• _Task item_
Nothing but the lines from the start of the records through the line that contains "# Cd2I4TmBi2BrO4, r2SCAN: a" is to be copied, and each is to be copied exactly.

★ ★ ★ ★

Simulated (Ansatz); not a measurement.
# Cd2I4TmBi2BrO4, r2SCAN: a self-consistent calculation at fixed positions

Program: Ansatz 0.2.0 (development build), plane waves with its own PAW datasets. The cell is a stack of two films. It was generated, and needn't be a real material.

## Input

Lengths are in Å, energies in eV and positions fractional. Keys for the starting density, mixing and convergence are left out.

★ ★ ★ ★

• _Task solution_
Simulated (Ansatz); not a measurement.
# Cd2I4TmBi2BrO4, r2SCAN: a self-consistent calculation at fixed positions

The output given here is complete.